*** Block opens ***

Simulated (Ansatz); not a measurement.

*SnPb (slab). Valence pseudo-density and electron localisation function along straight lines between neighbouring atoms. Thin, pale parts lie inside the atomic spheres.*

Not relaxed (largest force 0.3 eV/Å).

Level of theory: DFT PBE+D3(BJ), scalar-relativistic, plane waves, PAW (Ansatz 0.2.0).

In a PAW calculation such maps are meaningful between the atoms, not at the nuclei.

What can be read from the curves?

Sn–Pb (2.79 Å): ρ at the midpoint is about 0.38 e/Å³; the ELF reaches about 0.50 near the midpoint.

*** Block closes ***

Looking at the entries above, can you reproduce exactly the lines from the one that holds "In a PAW calculation" through the one that holds "What can be read from the curves?", and only those?

### Problem solution
In a PAW calculation such maps are meaningful between the atoms, not at the nuclei.

What can be read from the curves?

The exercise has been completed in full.